********************

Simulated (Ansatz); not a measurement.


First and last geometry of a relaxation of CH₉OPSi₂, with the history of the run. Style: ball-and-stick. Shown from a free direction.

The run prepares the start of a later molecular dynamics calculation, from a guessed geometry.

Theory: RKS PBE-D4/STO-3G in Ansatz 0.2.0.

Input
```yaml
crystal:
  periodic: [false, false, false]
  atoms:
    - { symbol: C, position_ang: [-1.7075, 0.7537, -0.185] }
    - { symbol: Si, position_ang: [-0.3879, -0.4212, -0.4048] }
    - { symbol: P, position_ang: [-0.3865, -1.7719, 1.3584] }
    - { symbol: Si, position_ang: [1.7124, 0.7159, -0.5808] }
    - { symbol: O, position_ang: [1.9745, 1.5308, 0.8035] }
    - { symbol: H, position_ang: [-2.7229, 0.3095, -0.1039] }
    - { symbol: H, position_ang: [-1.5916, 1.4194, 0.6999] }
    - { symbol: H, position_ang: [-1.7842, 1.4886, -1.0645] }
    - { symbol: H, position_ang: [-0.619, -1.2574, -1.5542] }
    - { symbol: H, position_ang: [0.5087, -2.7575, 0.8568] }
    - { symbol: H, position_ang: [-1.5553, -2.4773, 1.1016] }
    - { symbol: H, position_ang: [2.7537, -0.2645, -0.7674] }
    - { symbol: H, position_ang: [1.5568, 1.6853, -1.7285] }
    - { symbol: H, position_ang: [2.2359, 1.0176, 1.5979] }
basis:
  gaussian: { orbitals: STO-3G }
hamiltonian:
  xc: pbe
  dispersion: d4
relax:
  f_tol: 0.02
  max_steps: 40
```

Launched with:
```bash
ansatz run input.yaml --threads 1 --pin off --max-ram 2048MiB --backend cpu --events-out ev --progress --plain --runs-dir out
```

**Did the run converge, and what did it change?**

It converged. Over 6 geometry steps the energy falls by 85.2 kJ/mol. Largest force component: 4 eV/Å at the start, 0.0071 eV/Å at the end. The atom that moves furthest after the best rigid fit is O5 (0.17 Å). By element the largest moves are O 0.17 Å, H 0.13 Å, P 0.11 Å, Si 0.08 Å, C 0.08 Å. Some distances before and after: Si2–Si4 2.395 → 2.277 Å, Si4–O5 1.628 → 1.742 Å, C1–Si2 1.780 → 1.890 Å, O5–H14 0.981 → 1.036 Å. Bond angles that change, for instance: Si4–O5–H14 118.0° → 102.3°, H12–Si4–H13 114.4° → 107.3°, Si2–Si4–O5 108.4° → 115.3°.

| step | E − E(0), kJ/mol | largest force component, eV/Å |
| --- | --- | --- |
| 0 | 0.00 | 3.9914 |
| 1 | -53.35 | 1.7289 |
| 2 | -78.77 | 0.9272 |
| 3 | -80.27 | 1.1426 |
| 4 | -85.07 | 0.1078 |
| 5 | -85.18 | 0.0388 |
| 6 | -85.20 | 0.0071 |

********************

### ASSIGNMENT
Could you reproduce exactly the lines of the entries above, from the one with "component, eV/Å |" through the one with "-85.18 | 0.0388 |", and nothing else?

### TASK RESULT
| step | E − E(0), kJ/mol | largest force component, eV/Å |
| --- | --- | --- |
| 0 | 0.00 | 3.9914 |
| 1 | -53.35 | 1.7289 |
| 2 | -78.77 | 0.9272 |
| 3 | -80.27 | 1.1426 |
| 4 | -85.07 | 0.1078 |
| 5 | -85.18 | 0.0388 |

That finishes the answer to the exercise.